Start of RECORDED INFORMATION

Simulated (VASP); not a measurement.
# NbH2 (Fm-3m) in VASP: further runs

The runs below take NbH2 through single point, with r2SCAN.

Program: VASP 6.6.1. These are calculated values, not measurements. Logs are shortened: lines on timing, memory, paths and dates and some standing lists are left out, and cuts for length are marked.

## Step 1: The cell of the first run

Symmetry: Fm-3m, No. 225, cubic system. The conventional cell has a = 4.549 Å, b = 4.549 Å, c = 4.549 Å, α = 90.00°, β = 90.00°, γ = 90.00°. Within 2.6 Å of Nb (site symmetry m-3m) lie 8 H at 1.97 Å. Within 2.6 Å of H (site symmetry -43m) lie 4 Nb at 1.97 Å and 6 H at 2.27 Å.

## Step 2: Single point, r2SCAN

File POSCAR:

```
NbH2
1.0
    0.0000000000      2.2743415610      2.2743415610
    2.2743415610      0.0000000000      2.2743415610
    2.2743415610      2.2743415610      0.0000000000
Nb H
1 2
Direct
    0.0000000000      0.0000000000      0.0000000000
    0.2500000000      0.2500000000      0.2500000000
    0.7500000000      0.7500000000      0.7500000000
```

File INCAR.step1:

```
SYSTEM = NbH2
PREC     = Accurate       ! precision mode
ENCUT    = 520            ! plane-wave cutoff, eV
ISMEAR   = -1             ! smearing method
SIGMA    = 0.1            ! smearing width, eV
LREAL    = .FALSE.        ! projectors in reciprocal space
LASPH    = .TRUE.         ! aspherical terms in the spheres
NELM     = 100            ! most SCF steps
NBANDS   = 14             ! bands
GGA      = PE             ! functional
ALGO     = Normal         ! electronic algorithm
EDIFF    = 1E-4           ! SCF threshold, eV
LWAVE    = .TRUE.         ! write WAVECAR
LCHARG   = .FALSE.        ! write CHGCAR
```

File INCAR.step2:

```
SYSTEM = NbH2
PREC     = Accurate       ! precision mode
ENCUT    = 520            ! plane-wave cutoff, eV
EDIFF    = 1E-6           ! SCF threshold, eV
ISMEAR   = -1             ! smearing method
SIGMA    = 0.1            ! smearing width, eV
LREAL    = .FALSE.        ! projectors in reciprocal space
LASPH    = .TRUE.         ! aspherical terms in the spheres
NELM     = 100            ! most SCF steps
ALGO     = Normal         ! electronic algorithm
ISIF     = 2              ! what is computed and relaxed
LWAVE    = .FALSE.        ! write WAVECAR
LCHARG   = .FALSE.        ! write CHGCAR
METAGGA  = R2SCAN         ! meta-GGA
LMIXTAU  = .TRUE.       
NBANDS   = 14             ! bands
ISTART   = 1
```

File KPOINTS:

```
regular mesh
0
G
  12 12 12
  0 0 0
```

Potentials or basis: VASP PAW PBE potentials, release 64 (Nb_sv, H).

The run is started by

End of RECORDED INFORMATION

Beginning at the top of the entries above, output each line exactly, and end with the line in which "The runs below" appears.

- RESPONSE
Simulated (VASP); not a measurement.
# NbH2 (Fm-3m) in VASP: further runs

The runs below take NbH2 through single point, with r2SCAN.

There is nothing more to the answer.